▶ _DATA LISTING_:
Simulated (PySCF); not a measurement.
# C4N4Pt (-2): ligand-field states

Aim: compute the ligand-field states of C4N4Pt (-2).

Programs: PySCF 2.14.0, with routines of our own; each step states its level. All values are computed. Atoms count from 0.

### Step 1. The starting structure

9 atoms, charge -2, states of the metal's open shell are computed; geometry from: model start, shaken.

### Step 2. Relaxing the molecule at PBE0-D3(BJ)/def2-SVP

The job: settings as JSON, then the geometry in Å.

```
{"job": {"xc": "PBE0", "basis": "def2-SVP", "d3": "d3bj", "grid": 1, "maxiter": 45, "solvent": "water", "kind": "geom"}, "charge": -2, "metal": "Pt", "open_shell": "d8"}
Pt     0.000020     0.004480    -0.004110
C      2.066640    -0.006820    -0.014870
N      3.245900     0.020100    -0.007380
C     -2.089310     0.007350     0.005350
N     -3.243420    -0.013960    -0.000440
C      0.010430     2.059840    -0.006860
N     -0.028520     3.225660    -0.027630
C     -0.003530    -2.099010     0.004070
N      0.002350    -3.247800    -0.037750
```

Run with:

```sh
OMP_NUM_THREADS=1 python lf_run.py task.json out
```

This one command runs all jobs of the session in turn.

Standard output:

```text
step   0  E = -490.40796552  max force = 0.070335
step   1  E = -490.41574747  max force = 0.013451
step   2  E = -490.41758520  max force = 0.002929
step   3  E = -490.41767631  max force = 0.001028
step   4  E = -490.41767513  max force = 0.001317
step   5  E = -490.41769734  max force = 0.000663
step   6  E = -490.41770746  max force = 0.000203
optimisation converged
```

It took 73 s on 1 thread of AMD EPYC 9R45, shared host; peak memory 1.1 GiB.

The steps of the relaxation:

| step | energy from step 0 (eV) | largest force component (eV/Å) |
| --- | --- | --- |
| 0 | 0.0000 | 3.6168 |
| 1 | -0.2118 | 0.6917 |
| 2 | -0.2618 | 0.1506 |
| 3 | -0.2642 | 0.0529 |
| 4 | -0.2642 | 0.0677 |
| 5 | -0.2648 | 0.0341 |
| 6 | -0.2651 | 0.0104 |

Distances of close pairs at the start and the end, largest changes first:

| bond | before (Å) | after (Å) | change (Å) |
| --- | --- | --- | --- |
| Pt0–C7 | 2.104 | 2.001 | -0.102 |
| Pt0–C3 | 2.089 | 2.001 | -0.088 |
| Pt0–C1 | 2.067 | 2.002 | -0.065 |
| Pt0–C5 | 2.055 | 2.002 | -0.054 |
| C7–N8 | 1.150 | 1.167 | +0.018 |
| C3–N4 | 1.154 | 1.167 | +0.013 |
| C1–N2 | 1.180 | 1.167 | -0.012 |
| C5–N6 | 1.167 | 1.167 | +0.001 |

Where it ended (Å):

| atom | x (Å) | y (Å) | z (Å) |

▶ _REQUIREMENT_:
Repeat verbatim the opening run of entries, ending with the line that contains "-0.2642 | 0.0677 |".

▶ _WRITTEN RESPONSE_:
Simulated (PySCF); not a measurement.
# C4N4Pt (-2): ligand-field states

Aim: compute the ligand-field states of C4N4Pt (-2).

Programs: PySCF 2.14.0, with routines of our own; each step states its level. All values are computed. Atoms count from 0.

### Step 1. The starting structure

9 atoms, charge -2, states of the metal's open shell are computed; geometry from: model start, shaken.

### Step 2. Relaxing the molecule at PBE0-D3(BJ)/def2-SVP

The job: settings as JSON, then the geometry in Å.

```
{"job": {"xc": "PBE0", "basis": "def2-SVP", "d3": "d3bj", "grid": 1, "maxiter": 45, "solvent": "water", "kind": "geom"}, "charge": -2, "metal": "Pt", "open_shell": "d8"}
Pt     0.000020     0.004480    -0.004110
C      2.066640    -0.006820    -0.014870
N      3.245900     0.020100    -0.007380
C     -2.089310     0.007350     0.005350
N     -3.243420    -0.013960    -0.000440
C      0.010430     2.059840    -0.006860
N     -0.028520     3.225660    -0.027630
C     -0.003530    -2.099010     0.004070
N      0.002350    -3.247800    -0.037750
```

Run with:

```sh
OMP_NUM_THREADS=1 python lf_run.py task.json out
```

This one command runs all jobs of the session in turn.

Standard output:

```text
step   0  E = -490.40796552  max force = 0.070335
step   1  E = -490.41574747  max force = 0.013451
step   2  E = -490.41758520  max force = 0.002929
step   3  E = -490.41767631  max force = 0.001028
step   4  E = -490.41767513  max force = 0.001317
step   5  E = -490.41769734  max force = 0.000663
step   6  E = -490.41770746  max force = 0.000203
optimisation converged
```

It took 73 s on 1 thread of AMD EPYC 9R45, shared host; peak memory 1.1 GiB.

The steps of the relaxation:

| step | energy from step 0 (eV) | largest force component (eV/Å) |
| --- | --- | --- |
| 0 | 0.0000 | 3.6168 |
| 1 | -0.2118 | 0.6917 |
| 2 | -0.2618 | 0.1506 |
| 3 | -0.2642 | 0.0529 |
| 4 | -0.2642 | 0.0677 |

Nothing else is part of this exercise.